============================================================

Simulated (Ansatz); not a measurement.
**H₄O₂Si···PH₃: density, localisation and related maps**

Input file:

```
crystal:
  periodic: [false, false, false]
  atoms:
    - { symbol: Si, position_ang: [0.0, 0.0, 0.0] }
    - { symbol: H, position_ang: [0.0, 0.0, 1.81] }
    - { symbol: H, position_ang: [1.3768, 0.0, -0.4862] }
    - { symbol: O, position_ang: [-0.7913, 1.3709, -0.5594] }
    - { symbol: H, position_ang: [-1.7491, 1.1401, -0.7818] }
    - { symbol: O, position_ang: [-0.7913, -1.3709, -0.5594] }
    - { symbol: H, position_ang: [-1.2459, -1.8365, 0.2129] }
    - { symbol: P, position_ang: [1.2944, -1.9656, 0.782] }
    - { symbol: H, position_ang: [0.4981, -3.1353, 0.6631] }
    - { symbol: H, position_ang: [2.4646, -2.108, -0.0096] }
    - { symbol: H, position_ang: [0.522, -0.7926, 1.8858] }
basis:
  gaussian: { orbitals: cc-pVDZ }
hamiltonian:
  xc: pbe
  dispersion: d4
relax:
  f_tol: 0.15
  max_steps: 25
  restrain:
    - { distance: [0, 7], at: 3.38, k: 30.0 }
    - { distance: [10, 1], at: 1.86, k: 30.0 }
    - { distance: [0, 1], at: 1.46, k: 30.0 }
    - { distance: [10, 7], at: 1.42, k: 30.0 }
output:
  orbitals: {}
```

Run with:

============================================================

*Requirement*
Word for word, repeat each entry from the listing above.

*Your response*
Simulated (Ansatz); not a measurement.
**H₄O₂Si···PH₃: density, localisation and related maps**

Input file:

```
crystal:
  periodic: [false, false, false]
  atoms:
    - { symbol: Si, position_ang: [0.0, 0.0, 0.0] }
    - { symbol: H, position_ang: [0.0, 0.0, 1.81] }
    - { symbol: H, position_ang: [1.3768, 0.0, -0.4862] }
    - { symbol: O, position_ang: [-0.7913, 1.3709, -0.5594] }
    - { symbol: H, position_ang: [-1.7491, 1.1401, -0.7818] }
    - { symbol: O, position_ang: [-0.7913, -1.3709, -0.5594] }
    - { symbol: H, position_ang: [-1.2459, -1.8365, 0.2129] }
    - { symbol: P, position_ang: [1.2944, -1.9656, 0.782] }
    - { symbol: H, position_ang: [0.4981, -3.1353, 0.6631] }
    - { symbol: H, position_ang: [2.4646, -2.108, -0.0096] }
    - { symbol: H, position_ang: [0.522, -0.7926, 1.8858] }
basis:
  gaussian: { orbitals: cc-pVDZ }
hamiltonian:
  xc: pbe
  dispersion: d4
relax:
  f_tol: 0.15
  max_steps: 25
  restrain:
    - { distance: [0, 7], at: 3.38, k: 30.0 }
    - { distance: [10, 1], at: 1.86, k: 30.0 }
    - { distance: [0, 1], at: 1.46, k: 30.0 }
    - { distance: [10, 7], at: 1.42, k: 30.0 }
output:
  orbitals: {}
```

Run with:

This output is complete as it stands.